• AVAILABLE DATA:
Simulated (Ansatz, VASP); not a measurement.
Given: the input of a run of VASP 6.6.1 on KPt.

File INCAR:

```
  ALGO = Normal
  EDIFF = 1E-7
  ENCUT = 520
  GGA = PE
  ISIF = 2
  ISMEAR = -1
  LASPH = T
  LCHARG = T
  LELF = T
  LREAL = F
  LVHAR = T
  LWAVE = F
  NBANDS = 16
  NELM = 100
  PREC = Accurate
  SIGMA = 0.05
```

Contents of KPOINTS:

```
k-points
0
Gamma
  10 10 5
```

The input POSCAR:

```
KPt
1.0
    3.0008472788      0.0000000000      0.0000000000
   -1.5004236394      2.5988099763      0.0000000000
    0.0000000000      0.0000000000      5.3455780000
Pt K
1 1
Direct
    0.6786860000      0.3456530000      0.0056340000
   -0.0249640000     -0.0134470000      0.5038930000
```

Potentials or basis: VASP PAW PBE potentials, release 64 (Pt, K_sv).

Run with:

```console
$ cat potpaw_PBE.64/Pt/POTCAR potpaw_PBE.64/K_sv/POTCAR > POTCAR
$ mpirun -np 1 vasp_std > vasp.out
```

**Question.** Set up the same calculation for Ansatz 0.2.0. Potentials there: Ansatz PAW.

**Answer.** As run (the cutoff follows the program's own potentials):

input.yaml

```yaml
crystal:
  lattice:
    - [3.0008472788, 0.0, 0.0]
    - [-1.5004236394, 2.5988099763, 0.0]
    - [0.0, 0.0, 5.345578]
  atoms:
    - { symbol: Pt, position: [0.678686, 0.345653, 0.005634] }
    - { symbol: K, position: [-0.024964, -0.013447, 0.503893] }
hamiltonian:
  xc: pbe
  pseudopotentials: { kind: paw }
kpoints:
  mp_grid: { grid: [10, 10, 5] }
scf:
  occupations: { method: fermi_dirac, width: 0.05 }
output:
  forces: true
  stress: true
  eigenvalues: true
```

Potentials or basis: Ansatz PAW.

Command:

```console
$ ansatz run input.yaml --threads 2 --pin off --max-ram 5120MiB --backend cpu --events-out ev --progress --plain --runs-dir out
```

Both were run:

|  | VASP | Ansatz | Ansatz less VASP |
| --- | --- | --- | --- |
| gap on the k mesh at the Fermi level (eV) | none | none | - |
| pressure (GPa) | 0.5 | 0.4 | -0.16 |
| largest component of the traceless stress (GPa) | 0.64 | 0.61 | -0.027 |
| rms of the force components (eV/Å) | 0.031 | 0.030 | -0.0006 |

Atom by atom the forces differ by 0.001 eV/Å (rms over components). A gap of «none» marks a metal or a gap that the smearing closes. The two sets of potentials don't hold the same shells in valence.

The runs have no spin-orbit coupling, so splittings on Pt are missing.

• TASK ITEM:
Return exactly what appears above, from the first line of the entries to the line with "there: Ansatz PAW.", inclusive.

• TASK SOLUTION:
Simulated (Ansatz, VASP); not a measurement.
Given: the input of a run of VASP 6.6.1 on KPt.

File INCAR:

```
  ALGO = Normal
  EDIFF = 1E-7
  ENCUT = 520
  GGA = PE
  ISIF = 2
  ISMEAR = -1
  LASPH = T
  LCHARG = T
  LELF = T
  LREAL = F
  LVHAR = T
  LWAVE = F
  NBANDS = 16
  NELM = 100
  PREC = Accurate
  SIGMA = 0.05
```

Contents of KPOINTS:

```
k-points
0
Gamma
  10 10 5
```

The input POSCAR:

```
KPt
1.0
    3.0008472788      0.0000000000      0.0000000000
   -1.5004236394      2.5988099763      0.0000000000
    0.0000000000      0.0000000000      5.3455780000
Pt K
1 1
Direct
    0.6786860000      0.3456530000      0.0056340000
   -0.0249640000     -0.0134470000      0.5038930000
```

Potentials or basis: VASP PAW PBE potentials, release 64 (Pt, K_sv).

Run with:

```console
$ cat potpaw_PBE.64/Pt/POTCAR potpaw_PBE.64/K_sv/POTCAR > POTCAR
$ mpirun -np 1 vasp_std > vasp.out
```

**Question.** Set up the same calculation for Ansatz 0.2.0. Potentials there: Ansatz PAW.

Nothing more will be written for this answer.